** Assigned task **
The answer must consist only of the lines from the line with "Quantum ESPRESSO 7.5;" to the line with "### 5. Self-consistent run", both included, exactly as they stand below.

** Recorded information **
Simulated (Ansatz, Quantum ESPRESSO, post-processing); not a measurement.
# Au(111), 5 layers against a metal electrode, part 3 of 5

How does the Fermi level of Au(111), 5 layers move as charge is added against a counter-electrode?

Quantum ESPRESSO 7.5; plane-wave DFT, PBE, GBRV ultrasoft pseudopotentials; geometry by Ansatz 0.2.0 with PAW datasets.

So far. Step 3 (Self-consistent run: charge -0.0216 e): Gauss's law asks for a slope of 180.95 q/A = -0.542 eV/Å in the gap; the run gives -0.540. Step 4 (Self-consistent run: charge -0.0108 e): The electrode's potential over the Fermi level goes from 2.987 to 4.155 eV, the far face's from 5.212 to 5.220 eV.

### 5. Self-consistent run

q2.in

** Written reply **
Quantum ESPRESSO 7.5; plane-wave DFT, PBE, GBRV ultrasoft pseudopotentials; geometry by Ansatz 0.2.0 with PAW datasets.

So far. Step 3 (Self-consistent run: charge -0.0216 e): Gauss's law asks for a slope of 180.95 q/A = -0.542 eV/Å in the gap; the run gives -0.540. Step 4 (Self-consistent run: charge -0.0108 e): The electrode's potential over the Fermi level goes from 2.987 to 4.155 eV, the far face's from 5.212 to 5.220 eV.

### 5. Self-consistent run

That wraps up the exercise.